ACTION ITEM:
From the first line onward, reproduce the records exactly; the final line to include is the one holding "Be₃CdTe₄: from a guess to a relaxed structure".

== Segment start ==

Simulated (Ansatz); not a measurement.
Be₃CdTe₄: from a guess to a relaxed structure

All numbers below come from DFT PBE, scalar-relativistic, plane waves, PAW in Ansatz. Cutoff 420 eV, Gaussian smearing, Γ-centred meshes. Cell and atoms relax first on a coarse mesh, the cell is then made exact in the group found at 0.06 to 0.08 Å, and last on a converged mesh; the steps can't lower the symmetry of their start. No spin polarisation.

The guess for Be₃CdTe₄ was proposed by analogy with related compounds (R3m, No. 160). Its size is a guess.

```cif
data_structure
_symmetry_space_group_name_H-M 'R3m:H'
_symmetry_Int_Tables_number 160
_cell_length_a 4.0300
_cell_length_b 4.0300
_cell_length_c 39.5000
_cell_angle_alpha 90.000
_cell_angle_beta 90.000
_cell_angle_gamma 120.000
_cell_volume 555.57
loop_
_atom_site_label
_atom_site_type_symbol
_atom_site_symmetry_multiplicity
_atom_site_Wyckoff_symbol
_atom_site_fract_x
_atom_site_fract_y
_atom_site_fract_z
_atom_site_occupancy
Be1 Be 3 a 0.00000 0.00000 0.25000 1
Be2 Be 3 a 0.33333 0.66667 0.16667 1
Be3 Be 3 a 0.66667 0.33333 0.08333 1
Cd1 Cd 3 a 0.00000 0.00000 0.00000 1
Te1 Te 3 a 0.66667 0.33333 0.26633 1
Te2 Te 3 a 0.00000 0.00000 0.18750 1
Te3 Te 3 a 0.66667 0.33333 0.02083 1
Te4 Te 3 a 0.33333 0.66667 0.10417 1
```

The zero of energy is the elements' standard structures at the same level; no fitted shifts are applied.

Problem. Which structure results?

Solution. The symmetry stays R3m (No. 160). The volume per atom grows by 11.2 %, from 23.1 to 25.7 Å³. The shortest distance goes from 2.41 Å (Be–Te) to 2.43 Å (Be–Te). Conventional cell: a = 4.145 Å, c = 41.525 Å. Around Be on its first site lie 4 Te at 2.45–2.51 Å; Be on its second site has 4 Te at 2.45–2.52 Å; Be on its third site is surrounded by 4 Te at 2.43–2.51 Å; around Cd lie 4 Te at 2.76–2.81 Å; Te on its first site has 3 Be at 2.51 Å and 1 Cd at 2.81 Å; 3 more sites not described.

== Segment end ==

RESPONSE BOX:
Simulated (Ansatz); not a measurement.
Be₃CdTe₄: from a guess to a relaxed structure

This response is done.